─── Information given

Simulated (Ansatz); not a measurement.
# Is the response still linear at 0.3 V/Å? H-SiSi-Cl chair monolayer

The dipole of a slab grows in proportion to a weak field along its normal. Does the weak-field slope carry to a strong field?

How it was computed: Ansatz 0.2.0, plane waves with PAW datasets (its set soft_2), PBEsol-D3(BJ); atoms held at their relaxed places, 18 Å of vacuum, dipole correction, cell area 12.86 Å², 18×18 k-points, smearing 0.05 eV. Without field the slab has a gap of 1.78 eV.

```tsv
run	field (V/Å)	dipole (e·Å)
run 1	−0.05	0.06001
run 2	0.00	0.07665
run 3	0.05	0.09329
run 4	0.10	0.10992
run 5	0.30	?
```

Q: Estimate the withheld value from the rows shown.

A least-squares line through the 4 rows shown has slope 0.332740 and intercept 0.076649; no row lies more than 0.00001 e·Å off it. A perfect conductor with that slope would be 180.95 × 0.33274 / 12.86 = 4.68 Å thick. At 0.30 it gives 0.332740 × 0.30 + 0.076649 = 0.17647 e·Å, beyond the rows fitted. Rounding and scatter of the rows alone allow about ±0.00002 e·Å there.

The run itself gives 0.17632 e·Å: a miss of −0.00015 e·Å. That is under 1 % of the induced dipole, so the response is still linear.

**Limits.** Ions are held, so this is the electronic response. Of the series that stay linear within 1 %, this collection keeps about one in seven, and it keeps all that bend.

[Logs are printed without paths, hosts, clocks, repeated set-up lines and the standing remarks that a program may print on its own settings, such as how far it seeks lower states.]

──────

Action item: With the first line of the material as the start and the line containing "The dipole of" as the end, repeat that span exactly and add nothing.

Exercise answer:
Simulated (Ansatz); not a measurement.
# Is the response still linear at 0.3 V/Å? H-SiSi-Cl chair monolayer

The dipole of a slab grows in proportion to a weak field along its normal. Does the weak-field slope carry to a strong field?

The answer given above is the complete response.